○ ○ ○ ○ ○ ○ ○

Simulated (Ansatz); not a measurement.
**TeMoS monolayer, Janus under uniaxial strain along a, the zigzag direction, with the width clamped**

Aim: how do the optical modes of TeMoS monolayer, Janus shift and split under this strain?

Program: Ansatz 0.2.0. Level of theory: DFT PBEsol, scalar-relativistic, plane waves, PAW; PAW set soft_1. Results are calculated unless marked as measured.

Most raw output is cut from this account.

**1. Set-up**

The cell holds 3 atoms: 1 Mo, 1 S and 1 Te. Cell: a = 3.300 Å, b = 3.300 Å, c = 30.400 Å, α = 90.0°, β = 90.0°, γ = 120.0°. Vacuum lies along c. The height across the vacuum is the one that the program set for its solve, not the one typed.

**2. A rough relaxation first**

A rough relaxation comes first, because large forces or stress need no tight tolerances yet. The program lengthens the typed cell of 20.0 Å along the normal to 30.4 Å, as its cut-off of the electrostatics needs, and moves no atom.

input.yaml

○ ○ ○ ○ ○ ○ ○

*Work request*
With no line skipped, repeat the records exactly.

*Task solution*
Simulated (Ansatz); not a measurement.
**TeMoS monolayer, Janus under uniaxial strain along a, the zigzag direction, with the width clamped**

Aim: how do the optical modes of TeMoS monolayer, Janus shift and split under this strain?

Program: Ansatz 0.2.0. Level of theory: DFT PBEsol, scalar-relativistic, plane waves, PAW; PAW set soft_1. Results are calculated unless marked as measured.

Most raw output is cut from this account.

**1. Set-up**

The cell holds 3 atoms: 1 Mo, 1 S and 1 Te. Cell: a = 3.300 Å, b = 3.300 Å, c = 30.400 Å, α = 90.0°, β = 90.0°, γ = 120.0°. Vacuum lies along c. The height across the vacuum is the one that the program set for its solve, not the one typed.

**2. A rough relaxation first**

A rough relaxation comes first, because large forces or stress need no tight tolerances yet. The program lengthens the typed cell of 20.0 Å along the normal to 30.4 Å, as its cut-off of the electrostatics needs, and moves no atom.

input.yaml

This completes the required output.